[EXTRACTED MATERIAL — start]

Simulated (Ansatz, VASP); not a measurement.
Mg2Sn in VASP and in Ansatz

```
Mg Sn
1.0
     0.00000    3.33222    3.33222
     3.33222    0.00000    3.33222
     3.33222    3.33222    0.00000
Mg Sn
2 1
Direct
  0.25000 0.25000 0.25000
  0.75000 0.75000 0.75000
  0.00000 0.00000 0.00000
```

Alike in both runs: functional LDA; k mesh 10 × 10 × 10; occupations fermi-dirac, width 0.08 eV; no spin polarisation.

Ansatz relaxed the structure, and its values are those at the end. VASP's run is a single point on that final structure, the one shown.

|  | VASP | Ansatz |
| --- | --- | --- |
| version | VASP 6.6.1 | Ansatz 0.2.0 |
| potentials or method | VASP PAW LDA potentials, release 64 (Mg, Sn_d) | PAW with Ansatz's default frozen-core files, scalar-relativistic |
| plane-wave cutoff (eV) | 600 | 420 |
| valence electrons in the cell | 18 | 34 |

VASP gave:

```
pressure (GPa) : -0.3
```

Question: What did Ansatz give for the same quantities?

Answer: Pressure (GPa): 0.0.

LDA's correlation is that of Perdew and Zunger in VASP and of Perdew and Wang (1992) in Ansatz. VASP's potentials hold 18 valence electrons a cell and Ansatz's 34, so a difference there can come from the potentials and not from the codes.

[EXTRACTED MATERIAL — finish]

## ACTIVITY
The required output is the set of lines from the first line of the data through the line that contains "Answer: Pressure (GPa): 0.0.", transcribed exactly.

## WRITTEN RESPONSE
Simulated (Ansatz, VASP); not a measurement.
Mg2Sn in VASP and in Ansatz

```
Mg Sn
1.0
     0.00000    3.33222    3.33222
     3.33222    0.00000    3.33222
     3.33222    3.33222    0.00000
Mg Sn
2 1
Direct
  0.25000 0.25000 0.25000
  0.75000 0.75000 0.75000
  0.00000 0.00000 0.00000
```

Alike in both runs: functional LDA; k mesh 10 × 10 × 10; occupations fermi-dirac, width 0.08 eV; no spin polarisation.

Ansatz relaxed the structure, and its values are those at the end. VASP's run is a single point on that final structure, the one shown.

|  | VASP | Ansatz |
| --- | --- | --- |
| version | VASP 6.6.1 | Ansatz 0.2.0 |
| potentials or method | VASP PAW LDA potentials, release 64 (Mg, Sn_d) | PAW with Ansatz's default frozen-core files, scalar-relativistic |
| plane-wave cutoff (eV) | 600 | 420 |
| valence electrons in the cell | 18 | 34 |

VASP gave:

```
pressure (GPa) : -0.3
```

Question: What did Ansatz give for the same quantities?

Answer: Pressure (GPa): 0.0.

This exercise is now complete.